**Supplied material**.
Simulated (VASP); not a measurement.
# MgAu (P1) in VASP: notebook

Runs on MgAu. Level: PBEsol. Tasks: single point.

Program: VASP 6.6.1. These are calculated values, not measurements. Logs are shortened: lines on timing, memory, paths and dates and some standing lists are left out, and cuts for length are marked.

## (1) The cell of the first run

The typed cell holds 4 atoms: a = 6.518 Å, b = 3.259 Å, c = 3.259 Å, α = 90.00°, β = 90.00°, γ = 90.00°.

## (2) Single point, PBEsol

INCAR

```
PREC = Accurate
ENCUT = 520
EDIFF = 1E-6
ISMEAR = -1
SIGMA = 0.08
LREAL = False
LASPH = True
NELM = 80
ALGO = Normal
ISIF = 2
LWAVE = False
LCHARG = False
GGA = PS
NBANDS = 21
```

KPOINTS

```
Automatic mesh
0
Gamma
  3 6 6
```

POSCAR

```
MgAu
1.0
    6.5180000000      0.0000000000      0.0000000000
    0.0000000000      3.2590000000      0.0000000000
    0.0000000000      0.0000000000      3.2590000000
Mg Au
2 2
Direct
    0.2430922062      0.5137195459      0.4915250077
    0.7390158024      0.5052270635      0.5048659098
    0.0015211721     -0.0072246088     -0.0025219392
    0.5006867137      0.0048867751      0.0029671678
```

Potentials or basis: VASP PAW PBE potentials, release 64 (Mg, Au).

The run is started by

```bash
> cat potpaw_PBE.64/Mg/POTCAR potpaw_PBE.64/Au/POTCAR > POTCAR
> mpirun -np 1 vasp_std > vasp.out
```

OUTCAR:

**Activity**. Give again, exactly as written, every line from the first one above through the line that has "## (1) The cell of the first run" in it.

**Answer space**.
Simulated (VASP); not a measurement.
# MgAu (P1) in VASP: notebook

Runs on MgAu. Level: PBEsol. Tasks: single point.

Program: VASP 6.6.1. These are calculated values, not measurements. Logs are shortened: lines on timing, memory, paths and dates and some standing lists are left out, and cuts for length are marked.

## (1) The cell of the first run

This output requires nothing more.